# Work task:
Only certain lines below are wanted: those starting at the line containing "# Liquid 1,4-dioxane" and ending at the line containing "The last frame is", both included, each retyped exactly.

# Extracted information:
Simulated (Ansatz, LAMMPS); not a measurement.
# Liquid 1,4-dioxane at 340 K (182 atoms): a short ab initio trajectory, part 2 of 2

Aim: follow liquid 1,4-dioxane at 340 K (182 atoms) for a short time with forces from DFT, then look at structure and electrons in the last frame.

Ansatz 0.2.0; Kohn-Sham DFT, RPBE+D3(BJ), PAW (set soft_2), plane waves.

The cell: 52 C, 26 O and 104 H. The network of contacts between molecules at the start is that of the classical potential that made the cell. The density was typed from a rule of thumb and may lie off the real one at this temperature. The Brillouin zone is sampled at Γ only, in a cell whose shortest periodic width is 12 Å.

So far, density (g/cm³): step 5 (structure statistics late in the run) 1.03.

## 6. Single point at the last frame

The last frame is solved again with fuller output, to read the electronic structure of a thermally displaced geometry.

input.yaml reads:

# Response:
# Liquid 1,4-dioxane at 340 K (182 atoms): a short ab initio trajectory, part 2 of 2

Aim: follow liquid 1,4-dioxane at 340 K (182 atoms) for a short time with forces from DFT, then look at structure and electrons in the last frame.

Ansatz 0.2.0; Kohn-Sham DFT, RPBE+D3(BJ), PAW (set soft_2), plane waves.

The cell: 52 C, 26 O and 104 H. The network of contacts between molecules at the start is that of the classical potential that made the cell. The density was typed from a rule of thumb and may lie off the real one at this temperature. The Brillouin zone is sampled at Γ only, in a cell whose shortest periodic width is 12 Å.

So far, density (g/cm³): step 5 (structure statistics late in the run) 1.03.

## 6. Single point at the last frame

The last frame is solved again with fuller output, to read the electronic structure of a thermally displaced geometry.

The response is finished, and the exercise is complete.